| Action item |
In full and without deviation, write out the entries that follow.

---- Material provided

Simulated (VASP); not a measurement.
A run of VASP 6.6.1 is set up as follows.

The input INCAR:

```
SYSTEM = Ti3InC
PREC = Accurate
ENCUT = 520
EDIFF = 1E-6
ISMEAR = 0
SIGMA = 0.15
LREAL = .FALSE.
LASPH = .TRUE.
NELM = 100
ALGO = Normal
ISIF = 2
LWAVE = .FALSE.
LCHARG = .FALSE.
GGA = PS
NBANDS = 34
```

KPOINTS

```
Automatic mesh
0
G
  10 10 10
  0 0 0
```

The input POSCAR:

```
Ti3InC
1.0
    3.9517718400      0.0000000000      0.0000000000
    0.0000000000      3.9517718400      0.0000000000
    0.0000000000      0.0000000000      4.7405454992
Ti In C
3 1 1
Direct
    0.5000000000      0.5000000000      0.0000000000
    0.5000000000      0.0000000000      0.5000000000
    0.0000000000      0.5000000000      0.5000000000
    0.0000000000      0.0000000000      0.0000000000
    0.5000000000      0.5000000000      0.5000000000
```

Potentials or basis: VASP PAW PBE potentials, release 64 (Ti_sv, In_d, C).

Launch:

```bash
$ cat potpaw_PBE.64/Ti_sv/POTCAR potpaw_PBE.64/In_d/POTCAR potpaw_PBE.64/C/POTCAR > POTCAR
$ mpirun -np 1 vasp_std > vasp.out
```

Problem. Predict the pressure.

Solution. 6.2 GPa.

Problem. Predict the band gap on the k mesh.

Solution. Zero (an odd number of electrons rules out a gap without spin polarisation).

--------

| Task result |
Simulated (VASP); not a measurement.
A run of VASP 6.6.1 is set up as follows.

The input INCAR:

```
SYSTEM = Ti3InC
PREC = Accurate
ENCUT = 520
EDIFF = 1E-6
ISMEAR = 0
SIGMA = 0.15
LREAL = .FALSE.
LASPH = .TRUE.
NELM = 100
ALGO = Normal
ISIF = 2
LWAVE = .FALSE.
LCHARG = .FALSE.
GGA = PS
NBANDS = 34
```

KPOINTS

```
Automatic mesh
0
G
  10 10 10
  0 0 0
```

The input POSCAR:

```
Ti3InC
1.0
    3.9517718400      0.0000000000      0.0000000000
    0.0000000000      3.9517718400      0.0000000000
    0.0000000000      0.0000000000      4.7405454992
Ti In C
3 1 1
Direct
    0.5000000000      0.5000000000      0.0000000000
    0.5000000000      0.0000000000      0.5000000000
    0.0000000000      0.5000000000      0.5000000000
    0.0000000000      0.0000000000      0.0000000000
    0.5000000000      0.5000000000      0.5000000000
```

Potentials or basis: VASP PAW PBE potentials, release 64 (Ti_sv, In_d, C).

Launch:

```bash
$ cat potpaw_PBE.64/Ti_sv/POTCAR potpaw_PBE.64/In_d/POTCAR potpaw_PBE.64/C/POTCAR > POTCAR
$ mpirun -np 1 vasp_std > vasp.out
```

Problem. Predict the pressure.

Solution. 6.2 GPa.

Problem. Predict the band gap on the k mesh.

Solution. Zero (an odd number of electrons rules out a gap without spin polarisation).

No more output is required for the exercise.